— ASSIGNED TASK —
Within the data that follows, set down exactly the lines from the one containing "none | (a) |" through the one containing "600 | none | 0.0 |", both ends included.

(RECORD EXCERPTS begins)

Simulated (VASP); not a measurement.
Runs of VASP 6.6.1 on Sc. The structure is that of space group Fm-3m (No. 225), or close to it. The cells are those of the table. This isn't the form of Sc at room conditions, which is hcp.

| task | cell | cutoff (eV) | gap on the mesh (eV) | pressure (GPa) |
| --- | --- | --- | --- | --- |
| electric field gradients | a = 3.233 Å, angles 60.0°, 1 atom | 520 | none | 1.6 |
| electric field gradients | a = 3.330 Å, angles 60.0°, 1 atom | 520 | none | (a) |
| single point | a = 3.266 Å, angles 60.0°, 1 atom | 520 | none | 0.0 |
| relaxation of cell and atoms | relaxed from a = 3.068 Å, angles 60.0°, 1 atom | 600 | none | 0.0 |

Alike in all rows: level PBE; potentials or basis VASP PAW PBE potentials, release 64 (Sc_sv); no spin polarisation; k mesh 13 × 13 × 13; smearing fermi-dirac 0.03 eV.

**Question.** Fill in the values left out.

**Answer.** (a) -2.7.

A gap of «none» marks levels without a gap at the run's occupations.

(RECORD EXCERPTS ends)

— TASK RESPONSE —
| electric field gradients | a = 3.330 Å, angles 60.0°, 1 atom | 520 | none | (a) |
| single point | a = 3.266 Å, angles 60.0°, 1 atom | 520 | none | 0.0 |
| relaxation of cell and atoms | relaxed from a = 3.068 Å, angles 60.0°, 1 atom | 600 | none | 0.0 |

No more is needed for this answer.